[Recorded information]:
--- START ---

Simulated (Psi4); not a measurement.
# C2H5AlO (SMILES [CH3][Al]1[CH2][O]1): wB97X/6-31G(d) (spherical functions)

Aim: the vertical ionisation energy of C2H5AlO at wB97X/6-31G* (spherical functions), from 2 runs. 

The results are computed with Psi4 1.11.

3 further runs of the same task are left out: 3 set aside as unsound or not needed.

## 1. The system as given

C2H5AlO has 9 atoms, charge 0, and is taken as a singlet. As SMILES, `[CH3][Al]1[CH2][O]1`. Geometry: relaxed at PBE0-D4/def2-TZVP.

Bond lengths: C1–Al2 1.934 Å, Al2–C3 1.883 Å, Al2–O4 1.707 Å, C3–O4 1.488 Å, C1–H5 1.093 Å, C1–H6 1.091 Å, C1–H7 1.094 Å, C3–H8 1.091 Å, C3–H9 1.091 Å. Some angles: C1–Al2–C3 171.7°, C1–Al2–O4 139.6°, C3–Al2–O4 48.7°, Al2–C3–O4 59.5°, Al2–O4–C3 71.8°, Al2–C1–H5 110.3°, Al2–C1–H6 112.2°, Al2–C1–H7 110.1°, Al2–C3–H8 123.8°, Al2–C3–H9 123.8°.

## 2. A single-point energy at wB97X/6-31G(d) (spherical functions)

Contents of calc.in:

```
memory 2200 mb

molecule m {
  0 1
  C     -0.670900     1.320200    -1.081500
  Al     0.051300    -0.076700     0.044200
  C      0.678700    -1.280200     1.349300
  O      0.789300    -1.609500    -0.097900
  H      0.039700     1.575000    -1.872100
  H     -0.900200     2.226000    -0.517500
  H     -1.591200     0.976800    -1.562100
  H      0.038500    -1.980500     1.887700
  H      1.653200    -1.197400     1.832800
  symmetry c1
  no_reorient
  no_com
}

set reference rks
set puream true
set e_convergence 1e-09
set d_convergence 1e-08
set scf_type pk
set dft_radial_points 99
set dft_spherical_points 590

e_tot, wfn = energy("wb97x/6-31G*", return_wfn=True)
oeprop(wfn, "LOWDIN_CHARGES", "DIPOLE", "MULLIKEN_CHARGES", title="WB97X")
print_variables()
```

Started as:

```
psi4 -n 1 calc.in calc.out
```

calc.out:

--- END ---

[Action item]: The first line of the entries above marks where to begin; repeat each line exactly through the one that contains "## 1. The system as given", and include that line.

[Written response]:
Simulated (Psi4); not a measurement.
# C2H5AlO (SMILES [CH3][Al]1[CH2][O]1): wB97X/6-31G(d) (spherical functions)

Aim: the vertical ionisation energy of C2H5AlO at wB97X/6-31G* (spherical functions), from 2 runs. 

The results are computed with Psi4 1.11.

3 further runs of the same task are left out: 3 set aside as unsound or not needed.

## 1. The system as given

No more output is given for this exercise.